Give every line of the records exactly, please, from the first up to and including the one containing "(Birch–Murnaghan) | 36 GPa |".

------------------------------------------------
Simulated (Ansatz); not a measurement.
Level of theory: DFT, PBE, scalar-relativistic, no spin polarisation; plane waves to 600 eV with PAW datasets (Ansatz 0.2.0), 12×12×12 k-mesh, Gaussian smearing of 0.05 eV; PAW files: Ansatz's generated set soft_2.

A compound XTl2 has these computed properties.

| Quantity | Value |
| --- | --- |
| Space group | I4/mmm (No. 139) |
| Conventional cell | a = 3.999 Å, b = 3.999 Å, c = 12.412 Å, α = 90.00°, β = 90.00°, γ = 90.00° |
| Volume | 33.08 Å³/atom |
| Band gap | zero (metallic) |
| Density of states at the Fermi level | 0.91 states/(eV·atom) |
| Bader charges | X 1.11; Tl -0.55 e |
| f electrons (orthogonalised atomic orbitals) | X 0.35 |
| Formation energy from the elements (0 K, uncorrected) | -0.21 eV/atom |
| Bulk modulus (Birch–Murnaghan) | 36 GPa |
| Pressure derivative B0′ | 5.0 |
------------------------------------------------

- [Answer space]:
Simulated (Ansatz); not a measurement.
Level of theory: DFT, PBE, scalar-relativistic, no spin polarisation; plane waves to 600 eV with PAW datasets (Ansatz 0.2.0), 12×12×12 k-mesh, Gaussian smearing of 0.05 eV; PAW files: Ansatz's generated set soft_2.

A compound XTl2 has these computed properties.

| Quantity | Value |
| --- | --- |
| Space group | I4/mmm (No. 139) |
| Conventional cell | a = 3.999 Å, b = 3.999 Å, c = 12.412 Å, α = 90.00°, β = 90.00°, γ = 90.00° |
| Volume | 33.08 Å³/atom |
| Band gap | zero (metallic) |
| Density of states at the Fermi level | 0.91 states/(eV·atom) |
| Bader charges | X 1.11; Tl -0.55 e |
| f electrons (orthogonalised atomic orbitals) | X 0.35 |
| Formation energy from the elements (0 K, uncorrected) | -0.21 eV/atom |
| Bulk modulus (Birch–Murnaghan) | 36 GPa |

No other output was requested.